- **Work task**:
Repeat the data in full. No line may differ from the original.

- **Data listing**:
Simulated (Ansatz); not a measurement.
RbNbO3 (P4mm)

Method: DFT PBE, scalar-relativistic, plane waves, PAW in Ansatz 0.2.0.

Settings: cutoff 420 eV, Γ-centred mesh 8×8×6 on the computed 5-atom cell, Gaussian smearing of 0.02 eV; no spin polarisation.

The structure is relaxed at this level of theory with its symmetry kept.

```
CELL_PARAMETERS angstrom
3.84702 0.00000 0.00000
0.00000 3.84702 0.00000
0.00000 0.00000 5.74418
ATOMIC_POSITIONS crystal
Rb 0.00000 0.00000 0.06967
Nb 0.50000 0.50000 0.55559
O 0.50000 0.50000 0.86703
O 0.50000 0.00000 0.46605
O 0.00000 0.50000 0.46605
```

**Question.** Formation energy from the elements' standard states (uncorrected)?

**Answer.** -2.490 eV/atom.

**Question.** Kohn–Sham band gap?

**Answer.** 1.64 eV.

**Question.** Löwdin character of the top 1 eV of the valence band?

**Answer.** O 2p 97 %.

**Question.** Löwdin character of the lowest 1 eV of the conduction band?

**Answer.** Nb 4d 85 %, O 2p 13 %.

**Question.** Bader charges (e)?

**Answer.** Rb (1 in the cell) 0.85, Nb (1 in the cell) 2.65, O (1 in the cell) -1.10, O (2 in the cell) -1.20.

- **Exercise solution**:
Simulated (Ansatz); not a measurement.
RbNbO3 (P4mm)

Method: DFT PBE, scalar-relativistic, plane waves, PAW in Ansatz 0.2.0.

Settings: cutoff 420 eV, Γ-centred mesh 8×8×6 on the computed 5-atom cell, Gaussian smearing of 0.02 eV; no spin polarisation.

The structure is relaxed at this level of theory with its symmetry kept.

```
CELL_PARAMETERS angstrom
3.84702 0.00000 0.00000
0.00000 3.84702 0.00000
0.00000 0.00000 5.74418
ATOMIC_POSITIONS crystal
Rb 0.00000 0.00000 0.06967
Nb 0.50000 0.50000 0.55559
O 0.50000 0.50000 0.86703
O 0.50000 0.00000 0.46605
O 0.00000 0.50000 0.46605
```

**Question.** Formation energy from the elements' standard states (uncorrected)?

**Answer.** -2.490 eV/atom.

**Question.** Kohn–Sham band gap?

**Answer.** 1.64 eV.

**Question.** Löwdin character of the top 1 eV of the valence band?

**Answer.** O 2p 97 %.

**Question.** Löwdin character of the lowest 1 eV of the conduction band?

**Answer.** Nb 4d 85 %, O 2p 13 %.

**Question.** Bader charges (e)?

**Answer.** Rb (1 in the cell) 0.85, Nb (1 in the cell) 2.65, O (1 in the cell) -1.10, O (2 in the cell) -1.20.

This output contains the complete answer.